• _WORK TASK_:
Nothing but the lines below between the line holding "## 1. The structure to begin with" and the line holding "The input asks", inclusive, should appear in the answer, each set down exactly.

• _INFORMATION SHOWN_:
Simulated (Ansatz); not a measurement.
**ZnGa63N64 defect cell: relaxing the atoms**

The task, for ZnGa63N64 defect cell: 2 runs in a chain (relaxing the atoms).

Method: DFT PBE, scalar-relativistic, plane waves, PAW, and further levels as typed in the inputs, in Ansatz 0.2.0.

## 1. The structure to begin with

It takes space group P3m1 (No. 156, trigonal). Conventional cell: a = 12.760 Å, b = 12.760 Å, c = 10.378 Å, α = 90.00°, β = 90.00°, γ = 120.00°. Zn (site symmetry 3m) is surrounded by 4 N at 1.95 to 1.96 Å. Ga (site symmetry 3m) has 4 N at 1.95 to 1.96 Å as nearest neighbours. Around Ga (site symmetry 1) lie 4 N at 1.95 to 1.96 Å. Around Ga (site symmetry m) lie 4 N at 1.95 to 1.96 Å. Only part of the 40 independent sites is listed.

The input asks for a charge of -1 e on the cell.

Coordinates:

• _RESULT_:
## 1. The structure to begin with

It takes space group P3m1 (No. 156, trigonal). Conventional cell: a = 12.760 Å, b = 12.760 Å, c = 10.378 Å, α = 90.00°, β = 90.00°, γ = 120.00°. Zn (site symmetry 3m) is surrounded by 4 N at 1.95 to 1.96 Å. Ga (site symmetry 3m) has 4 N at 1.95 to 1.96 Å as nearest neighbours. Around Ga (site symmetry 1) lie 4 N at 1.95 to 1.96 Å. Around Ga (site symmetry m) lie 4 N at 1.95 to 1.96 Å. Only part of the 40 independent sites is listed.

The input asks for a charge of -1 e on the cell.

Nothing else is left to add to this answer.